Dataset extract below:
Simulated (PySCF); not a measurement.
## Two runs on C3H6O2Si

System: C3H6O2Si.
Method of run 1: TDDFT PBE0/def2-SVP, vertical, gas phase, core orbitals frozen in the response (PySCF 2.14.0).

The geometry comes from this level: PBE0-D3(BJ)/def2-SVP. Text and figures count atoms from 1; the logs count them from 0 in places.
End of Dataset extract.

Reproduce every line of the material exactly.

Simulated (PySCF); not a measurement.
## Two runs on C3H6O2Si

System: C3H6O2Si.
Method of run 1: TDDFT PBE0/def2-SVP, vertical, gas phase, core orbitals frozen in the response (PySCF 2.14.0).

The geometry comes from this level: PBE0-D3(BJ)/def2-SVP. Text and figures count atoms from 1; the logs count them from 0 in places.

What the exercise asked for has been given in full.